### RECORDED INFORMATION
#####
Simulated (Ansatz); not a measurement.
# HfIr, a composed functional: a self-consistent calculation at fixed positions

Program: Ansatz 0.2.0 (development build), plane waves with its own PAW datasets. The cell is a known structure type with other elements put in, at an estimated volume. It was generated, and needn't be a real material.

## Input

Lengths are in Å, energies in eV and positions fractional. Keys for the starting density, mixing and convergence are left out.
#####

### TASK ITEM
Each line above should be copied exactly, with no line missing.

### YOUR RESPONSE
Simulated (Ansatz); not a measurement.
# HfIr, a composed functional: a self-consistent calculation at fixed positions

Program: Ansatz 0.2.0 (development build), plane waves with its own PAW datasets. The cell is a known structure type with other elements put in, at an estimated volume. It was generated, and needn't be a real material.

## Input

Lengths are in Å, energies in eV and positions fractional. Keys for the starting density, mixing and convergence are left out.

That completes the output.